Given entries:
= Beginning of Section =
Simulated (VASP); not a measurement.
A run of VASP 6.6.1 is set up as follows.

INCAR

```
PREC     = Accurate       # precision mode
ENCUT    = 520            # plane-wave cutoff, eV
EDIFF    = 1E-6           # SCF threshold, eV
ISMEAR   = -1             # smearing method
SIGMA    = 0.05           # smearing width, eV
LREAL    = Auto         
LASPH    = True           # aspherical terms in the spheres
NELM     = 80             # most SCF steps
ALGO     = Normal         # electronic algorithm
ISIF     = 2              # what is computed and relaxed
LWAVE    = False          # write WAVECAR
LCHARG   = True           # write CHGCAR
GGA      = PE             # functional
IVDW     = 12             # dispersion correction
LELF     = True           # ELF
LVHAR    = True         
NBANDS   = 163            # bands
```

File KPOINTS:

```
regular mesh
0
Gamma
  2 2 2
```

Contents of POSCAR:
= End of Section =

Required action: The whole listing is to be transcribed exactly.

Task answer:
Simulated (VASP); not a measurement.
A run of VASP 6.6.1 is set up as follows.

INCAR

```
PREC     = Accurate       # precision mode
ENCUT    = 520            # plane-wave cutoff, eV
EDIFF    = 1E-6           # SCF threshold, eV
ISMEAR   = -1             # smearing method
SIGMA    = 0.05           # smearing width, eV
LREAL    = Auto         
LASPH    = True           # aspherical terms in the spheres
NELM     = 80             # most SCF steps
ALGO     = Normal         # electronic algorithm
ISIF     = 2              # what is computed and relaxed
LWAVE    = False          # write WAVECAR
LCHARG   = True           # write CHGCAR
GGA      = PE             # functional
IVDW     = 12             # dispersion correction
LELF     = True           # ELF
LVHAR    = True         
NBANDS   = 163            # bands
```

File KPOINTS:

```
regular mesh
0
Gamma
  2 2 2
```

Contents of POSCAR:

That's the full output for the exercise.